- Work item: Every record, from first to last, should be retyped word for word.

- Source material:
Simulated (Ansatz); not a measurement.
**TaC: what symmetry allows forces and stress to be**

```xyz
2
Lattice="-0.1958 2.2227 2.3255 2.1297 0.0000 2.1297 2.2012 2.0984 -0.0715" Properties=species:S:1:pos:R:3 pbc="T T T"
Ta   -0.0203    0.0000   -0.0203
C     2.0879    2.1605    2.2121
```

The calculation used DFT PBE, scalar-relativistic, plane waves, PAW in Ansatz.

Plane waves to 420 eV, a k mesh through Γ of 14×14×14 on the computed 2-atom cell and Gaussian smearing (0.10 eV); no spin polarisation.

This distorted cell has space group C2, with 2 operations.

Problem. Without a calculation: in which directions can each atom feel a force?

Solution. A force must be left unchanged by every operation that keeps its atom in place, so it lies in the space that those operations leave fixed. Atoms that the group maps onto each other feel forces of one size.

- Your solution:
Simulated (Ansatz); not a measurement.
**TaC: what symmetry allows forces and stress to be**

```xyz
2
Lattice="-0.1958 2.2227 2.3255 2.1297 0.0000 2.1297 2.2012 2.0984 -0.0715" Properties=species:S:1:pos:R:3 pbc="T T T"
Ta   -0.0203    0.0000   -0.0203
C     2.0879    2.1605    2.2121
```

The calculation used DFT PBE, scalar-relativistic, plane waves, PAW in Ansatz.

Plane waves to 420 eV, a k mesh through Γ of 14×14×14 on the computed 2-atom cell and Gaussian smearing (0.10 eV); no spin polarisation.

This distorted cell has space group C2, with 2 operations.

Problem. Without a calculation: in which directions can each atom feel a force?

Solution. A force must be left unchanged by every operation that keeps its atom in place, so it lies in the space that those operations leave fixed. Atoms that the group maps onto each other feel forces of one size.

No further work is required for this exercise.